**RECORDED INFORMATION**
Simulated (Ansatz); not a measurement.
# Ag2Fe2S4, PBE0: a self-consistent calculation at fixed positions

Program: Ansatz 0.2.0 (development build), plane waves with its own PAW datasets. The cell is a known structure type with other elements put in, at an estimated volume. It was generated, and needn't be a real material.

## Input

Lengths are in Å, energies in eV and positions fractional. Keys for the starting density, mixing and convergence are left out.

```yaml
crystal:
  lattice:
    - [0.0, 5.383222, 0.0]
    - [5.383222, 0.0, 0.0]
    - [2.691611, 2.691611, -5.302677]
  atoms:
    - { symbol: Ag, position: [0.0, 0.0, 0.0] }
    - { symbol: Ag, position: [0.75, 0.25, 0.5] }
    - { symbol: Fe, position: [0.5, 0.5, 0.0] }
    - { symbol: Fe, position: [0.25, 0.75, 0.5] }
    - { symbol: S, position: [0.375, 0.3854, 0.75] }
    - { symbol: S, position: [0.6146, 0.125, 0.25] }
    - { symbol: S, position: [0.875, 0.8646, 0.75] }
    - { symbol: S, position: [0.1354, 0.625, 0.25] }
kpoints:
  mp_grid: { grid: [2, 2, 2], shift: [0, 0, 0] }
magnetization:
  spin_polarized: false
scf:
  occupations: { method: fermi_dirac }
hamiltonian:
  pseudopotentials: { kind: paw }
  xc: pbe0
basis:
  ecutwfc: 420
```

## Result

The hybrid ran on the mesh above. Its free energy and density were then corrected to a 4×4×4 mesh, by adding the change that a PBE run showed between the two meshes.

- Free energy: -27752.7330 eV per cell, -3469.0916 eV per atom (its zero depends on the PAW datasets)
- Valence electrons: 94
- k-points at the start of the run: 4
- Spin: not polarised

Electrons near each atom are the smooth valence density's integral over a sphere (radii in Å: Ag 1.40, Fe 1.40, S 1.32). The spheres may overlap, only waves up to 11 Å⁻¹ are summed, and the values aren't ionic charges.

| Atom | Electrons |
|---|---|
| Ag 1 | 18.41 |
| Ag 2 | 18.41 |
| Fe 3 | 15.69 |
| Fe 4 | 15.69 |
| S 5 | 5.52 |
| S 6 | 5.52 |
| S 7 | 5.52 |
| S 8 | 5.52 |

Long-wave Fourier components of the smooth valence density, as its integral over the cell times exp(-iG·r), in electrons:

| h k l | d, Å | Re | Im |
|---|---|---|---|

**TASK ITEM**
Restate word for word the entries above, starting at the line with "S 6 | 5.52 |" and ending at the line with "Å | Re | Im |", inclusive, and no others.

**EXERCISE ANSWER**
| S 6 | 5.52 |
| S 7 | 5.52 |
| S 8 | 5.52 |

Long-wave Fourier components of the smooth valence density, as its integral over the cell times exp(-iG·r), in electrons:

| h k l | d, Å | Re | Im |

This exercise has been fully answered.